■ **RECORDS PROVIDED**:
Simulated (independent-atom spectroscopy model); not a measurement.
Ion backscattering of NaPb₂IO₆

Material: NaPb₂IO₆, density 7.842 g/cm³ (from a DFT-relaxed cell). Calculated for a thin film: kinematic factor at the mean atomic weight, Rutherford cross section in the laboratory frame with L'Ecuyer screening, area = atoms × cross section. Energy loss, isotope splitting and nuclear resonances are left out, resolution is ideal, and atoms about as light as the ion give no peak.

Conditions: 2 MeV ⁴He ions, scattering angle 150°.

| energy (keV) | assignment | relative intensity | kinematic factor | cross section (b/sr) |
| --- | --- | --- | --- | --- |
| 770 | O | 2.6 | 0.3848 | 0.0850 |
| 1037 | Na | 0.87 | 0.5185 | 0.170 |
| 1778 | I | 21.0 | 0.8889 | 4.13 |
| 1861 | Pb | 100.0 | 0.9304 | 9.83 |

■ **ASSIGNMENT**: Lines after the one containing "0.8889 | 4.13 |" are not wanted; repeat exactly each line above from the first up to and including it.

■ **EXPECTED ANSWER**:
Simulated (independent-atom spectroscopy model); not a measurement.
Ion backscattering of NaPb₂IO₆

Material: NaPb₂IO₆, density 7.842 g/cm³ (from a DFT-relaxed cell). Calculated for a thin film: kinematic factor at the mean atomic weight, Rutherford cross section in the laboratory frame with L'Ecuyer screening, area = atoms × cross section. Energy loss, isotope splitting and nuclear resonances are left out, resolution is ideal, and atoms about as light as the ion give no peak.

Conditions: 2 MeV ⁴He ions, scattering angle 150°.

| energy (keV) | assignment | relative intensity | kinematic factor | cross section (b/sr) |
| --- | --- | --- | --- | --- |
| 770 | O | 2.6 | 0.3848 | 0.0850 |
| 1037 | Na | 0.87 | 0.5185 | 0.170 |
| 1778 | I | 21.0 | 0.8889 | 4.13 |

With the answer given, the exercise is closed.